* Work request
Restate word for word the lines of the data below, from the first through the one that has "it come back?".

* Extracted records
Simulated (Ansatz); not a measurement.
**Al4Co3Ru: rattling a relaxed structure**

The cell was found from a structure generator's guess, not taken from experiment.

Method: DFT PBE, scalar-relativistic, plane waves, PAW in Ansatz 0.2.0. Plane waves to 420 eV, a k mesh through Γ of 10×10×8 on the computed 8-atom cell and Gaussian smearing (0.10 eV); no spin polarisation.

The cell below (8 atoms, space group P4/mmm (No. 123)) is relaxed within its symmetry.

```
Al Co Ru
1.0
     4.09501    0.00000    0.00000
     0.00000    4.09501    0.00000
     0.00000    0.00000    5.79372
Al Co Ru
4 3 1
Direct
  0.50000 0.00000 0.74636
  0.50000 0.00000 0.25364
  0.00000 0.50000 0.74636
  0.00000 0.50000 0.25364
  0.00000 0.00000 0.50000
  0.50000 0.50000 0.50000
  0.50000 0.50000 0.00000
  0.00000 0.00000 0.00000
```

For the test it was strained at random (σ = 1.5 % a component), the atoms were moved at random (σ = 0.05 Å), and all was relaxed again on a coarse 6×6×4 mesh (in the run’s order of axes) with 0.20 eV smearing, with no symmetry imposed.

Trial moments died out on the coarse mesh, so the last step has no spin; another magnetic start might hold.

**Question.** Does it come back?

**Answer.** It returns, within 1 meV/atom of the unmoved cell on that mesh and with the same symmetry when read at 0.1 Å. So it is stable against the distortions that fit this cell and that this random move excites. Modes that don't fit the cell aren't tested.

* Result
Simulated (Ansatz); not a measurement.
**Al4Co3Ru: rattling a relaxed structure**

The cell was found from a structure generator's guess, not taken from experiment.

Method: DFT PBE, scalar-relativistic, plane waves, PAW in Ansatz 0.2.0. Plane waves to 420 eV, a k mesh through Γ of 10×10×8 on the computed 8-atom cell and Gaussian smearing (0.10 eV); no spin polarisation.

The cell below (8 atoms, space group P4/mmm (No. 123)) is relaxed within its symmetry.

```
Al Co Ru
1.0
     4.09501    0.00000    0.00000
     0.00000    4.09501    0.00000
     0.00000    0.00000    5.79372
Al Co Ru
4 3 1
Direct
  0.50000 0.00000 0.74636
  0.50000 0.00000 0.25364
  0.00000 0.50000 0.74636
  0.00000 0.50000 0.25364
  0.00000 0.00000 0.50000
  0.50000 0.50000 0.50000
  0.50000 0.50000 0.00000
  0.00000 0.00000 0.00000
```

For the test it was strained at random (σ = 1.5 % a component), the atoms were moved at random (σ = 0.05 Å), and all was relaxed again on a coarse 6×6×4 mesh (in the run’s order of axes) with 0.20 eV smearing, with no symmetry imposed.

Trial moments died out on the coarse mesh, so the last step has no spin; another magnetic start might hold.

**Question.** Does it come back?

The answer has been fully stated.